## WORK TASK
Two lines in the data below mark the range: the one with "Temperature and zero-point" and the one with "Question: Which form". Return both, along with every line between them, exactly.

## DATA PROVIDED
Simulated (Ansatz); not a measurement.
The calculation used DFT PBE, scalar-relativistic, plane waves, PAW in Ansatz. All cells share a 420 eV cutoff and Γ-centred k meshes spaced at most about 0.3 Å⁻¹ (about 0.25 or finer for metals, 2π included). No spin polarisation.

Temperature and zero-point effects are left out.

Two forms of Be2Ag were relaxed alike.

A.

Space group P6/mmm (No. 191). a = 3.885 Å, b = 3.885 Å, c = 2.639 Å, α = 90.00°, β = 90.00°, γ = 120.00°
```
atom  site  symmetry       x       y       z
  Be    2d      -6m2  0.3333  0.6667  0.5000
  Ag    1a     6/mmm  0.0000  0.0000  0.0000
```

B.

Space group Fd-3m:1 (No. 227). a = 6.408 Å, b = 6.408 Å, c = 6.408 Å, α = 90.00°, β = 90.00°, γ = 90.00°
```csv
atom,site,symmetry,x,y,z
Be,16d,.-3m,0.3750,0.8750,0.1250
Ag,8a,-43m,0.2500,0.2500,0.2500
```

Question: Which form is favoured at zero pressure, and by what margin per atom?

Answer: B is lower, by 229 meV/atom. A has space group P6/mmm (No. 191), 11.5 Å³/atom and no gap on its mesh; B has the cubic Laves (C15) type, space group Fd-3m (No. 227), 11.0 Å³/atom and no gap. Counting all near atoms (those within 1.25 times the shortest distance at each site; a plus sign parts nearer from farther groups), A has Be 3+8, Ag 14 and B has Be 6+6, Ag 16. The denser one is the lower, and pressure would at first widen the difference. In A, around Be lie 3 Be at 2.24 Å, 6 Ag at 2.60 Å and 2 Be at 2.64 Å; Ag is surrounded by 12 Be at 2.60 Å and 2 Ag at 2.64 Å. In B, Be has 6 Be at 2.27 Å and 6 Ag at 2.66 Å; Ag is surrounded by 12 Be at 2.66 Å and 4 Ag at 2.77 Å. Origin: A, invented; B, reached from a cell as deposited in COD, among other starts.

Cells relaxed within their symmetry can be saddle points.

## WRITTEN ANSWER
Temperature and zero-point effects are left out.

Two forms of Be2Ag were relaxed alike.

A.

Space group P6/mmm (No. 191). a = 3.885 Å, b = 3.885 Å, c = 2.639 Å, α = 90.00°, β = 90.00°, γ = 120.00°
```
atom  site  symmetry       x       y       z
  Be    2d      -6m2  0.3333  0.6667  0.5000
  Ag    1a     6/mmm  0.0000  0.0000  0.0000
```

B.

Space group Fd-3m:1 (No. 227). a = 6.408 Å, b = 6.408 Å, c = 6.408 Å, α = 90.00°, β = 90.00°, γ = 90.00°
```csv
atom,site,symmetry,x,y,z
Be,16d,.-3m,0.3750,0.8750,0.1250
Ag,8a,-43m,0.2500,0.2500,0.2500
```

Question: Which form is favoured at zero pressure, and by what margin per atom?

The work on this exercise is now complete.